Work request. Nothing in the records may be left out; restate them word for word.

Supplied material.
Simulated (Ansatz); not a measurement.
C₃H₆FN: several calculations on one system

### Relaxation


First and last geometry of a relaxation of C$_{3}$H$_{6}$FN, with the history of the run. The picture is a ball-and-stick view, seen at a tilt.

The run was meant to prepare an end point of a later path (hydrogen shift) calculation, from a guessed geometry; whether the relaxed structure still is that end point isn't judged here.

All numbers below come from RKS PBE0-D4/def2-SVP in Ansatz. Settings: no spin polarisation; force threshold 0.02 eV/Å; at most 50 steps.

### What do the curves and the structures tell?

Task output.
Simulated (Ansatz); not a measurement.
C₃H₆FN: several calculations on one system

### Relaxation


First and last geometry of a relaxation of C$_{3}$H$_{6}$FN, with the history of the run. The picture is a ball-and-stick view, seen at a tilt.

The run was meant to prepare an end point of a later path (hydrogen shift) calculation, from a guessed geometry; whether the relaxed structure still is that end point isn't judged here.

All numbers below come from RKS PBE0-D4/def2-SVP in Ansatz. Settings: no spin polarisation; force threshold 0.02 eV/Å; at most 50 steps.

### What do the curves and the structures tell?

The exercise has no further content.